Recorded data »

******************************

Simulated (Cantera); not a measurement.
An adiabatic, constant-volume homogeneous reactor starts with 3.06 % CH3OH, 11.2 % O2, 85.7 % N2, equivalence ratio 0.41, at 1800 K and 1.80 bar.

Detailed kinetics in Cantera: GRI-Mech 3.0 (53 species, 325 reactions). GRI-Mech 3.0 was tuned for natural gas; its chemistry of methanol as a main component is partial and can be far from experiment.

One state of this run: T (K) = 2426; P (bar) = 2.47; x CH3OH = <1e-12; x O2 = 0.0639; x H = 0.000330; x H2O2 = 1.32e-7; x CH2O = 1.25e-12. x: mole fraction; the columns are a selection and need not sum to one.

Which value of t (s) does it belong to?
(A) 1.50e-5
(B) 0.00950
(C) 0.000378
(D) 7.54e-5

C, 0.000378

******************************

Work item » Could you return the complete set of entries exactly?

Answer space »
Simulated (Cantera); not a measurement.
An adiabatic, constant-volume homogeneous reactor starts with 3.06 % CH3OH, 11.2 % O2, 85.7 % N2, equivalence ratio 0.41, at 1800 K and 1.80 bar.

Detailed kinetics in Cantera: GRI-Mech 3.0 (53 species, 325 reactions). GRI-Mech 3.0 was tuned for natural gas; its chemistry of methanol as a main component is partial and can be far from experiment.

One state of this run: T (K) = 2426; P (bar) = 2.47; x CH3OH = <1e-12; x O2 = 0.0639; x H = 0.000330; x H2O2 = 1.32e-7; x CH2O = 1.25e-12. x: mole fraction; the columns are a selection and need not sum to one.

Which value of t (s) does it belong to?
(A) 1.50e-5
(B) 0.00950
(C) 0.000378
(D) 7.54e-5

C, 0.000378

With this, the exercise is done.